[Activity] In the entries that follow, copy exactly each line from the first through the line with "### Step 2. Relaxing the atoms, PBEsol".

====
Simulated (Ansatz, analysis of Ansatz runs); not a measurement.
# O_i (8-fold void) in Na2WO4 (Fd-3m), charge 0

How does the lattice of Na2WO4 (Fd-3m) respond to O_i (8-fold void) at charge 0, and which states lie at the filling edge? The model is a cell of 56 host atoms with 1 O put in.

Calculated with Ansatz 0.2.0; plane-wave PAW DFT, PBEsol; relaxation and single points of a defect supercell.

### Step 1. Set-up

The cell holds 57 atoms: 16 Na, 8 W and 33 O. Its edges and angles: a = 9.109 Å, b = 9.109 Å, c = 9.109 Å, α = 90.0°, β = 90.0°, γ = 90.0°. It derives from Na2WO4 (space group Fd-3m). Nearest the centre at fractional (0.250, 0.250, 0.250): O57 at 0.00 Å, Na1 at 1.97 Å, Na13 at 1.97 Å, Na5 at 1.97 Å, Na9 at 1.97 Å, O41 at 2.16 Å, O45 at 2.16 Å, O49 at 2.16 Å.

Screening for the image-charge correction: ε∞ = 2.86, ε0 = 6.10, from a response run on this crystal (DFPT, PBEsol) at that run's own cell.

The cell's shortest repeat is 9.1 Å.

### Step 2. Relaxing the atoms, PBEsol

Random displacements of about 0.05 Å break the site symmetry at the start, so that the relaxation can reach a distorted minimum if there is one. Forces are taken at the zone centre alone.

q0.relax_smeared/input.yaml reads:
====

[Exercise result]
Simulated (Ansatz, analysis of Ansatz runs); not a measurement.
# O_i (8-fold void) in Na2WO4 (Fd-3m), charge 0

How does the lattice of Na2WO4 (Fd-3m) respond to O_i (8-fold void) at charge 0, and which states lie at the filling edge? The model is a cell of 56 host atoms with 1 O put in.

Calculated with Ansatz 0.2.0; plane-wave PAW DFT, PBEsol; relaxation and single points of a defect supercell.

### Step 1. Set-up

The cell holds 57 atoms: 16 Na, 8 W and 33 O. Its edges and angles: a = 9.109 Å, b = 9.109 Å, c = 9.109 Å, α = 90.0°, β = 90.0°, γ = 90.0°. It derives from Na2WO4 (space group Fd-3m). Nearest the centre at fractional (0.250, 0.250, 0.250): O57 at 0.00 Å, Na1 at 1.97 Å, Na13 at 1.97 Å, Na5 at 1.97 Å, Na9 at 1.97 Å, O41 at 2.16 Å, O45 at 2.16 Å, O49 at 2.16 Å.

Screening for the image-charge correction: ε∞ = 2.86, ε0 = 6.10, from a response run on this crystal (DFPT, PBEsol) at that run's own cell.

The cell's shortest repeat is 9.1 Å.

### Step 2. Relaxing the atoms, PBEsol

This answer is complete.